Action item =
Nothing in the data is to be left out; copy it exactly.

☆ ☆ ☆ ☆ ☆

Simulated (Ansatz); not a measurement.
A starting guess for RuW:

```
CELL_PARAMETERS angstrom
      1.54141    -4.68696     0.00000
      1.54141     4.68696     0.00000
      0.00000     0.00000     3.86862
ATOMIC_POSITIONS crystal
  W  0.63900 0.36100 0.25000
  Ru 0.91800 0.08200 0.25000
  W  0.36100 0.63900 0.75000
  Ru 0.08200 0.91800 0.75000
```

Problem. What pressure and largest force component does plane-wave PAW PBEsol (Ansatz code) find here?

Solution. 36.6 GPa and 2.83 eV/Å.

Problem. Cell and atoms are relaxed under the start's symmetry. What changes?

☆ ☆ ☆ ☆ ☆

Exercise answer =
Simulated (Ansatz); not a measurement.
A starting guess for RuW:

```
CELL_PARAMETERS angstrom
      1.54141    -4.68696     0.00000
      1.54141     4.68696     0.00000
      0.00000     0.00000     3.86862
ATOMIC_POSITIONS crystal
  W  0.63900 0.36100 0.25000
  Ru 0.91800 0.08200 0.25000
  W  0.36100 0.63900 0.75000
  Ru 0.08200 0.91800 0.75000
```

Problem. What pressure and largest force component does plane-wave PAW PBEsol (Ansatz code) find here?

Solution. 36.6 GPa and 2.83 eV/Å.

Problem. Cell and atoms are relaxed under the start's symmetry. What changes?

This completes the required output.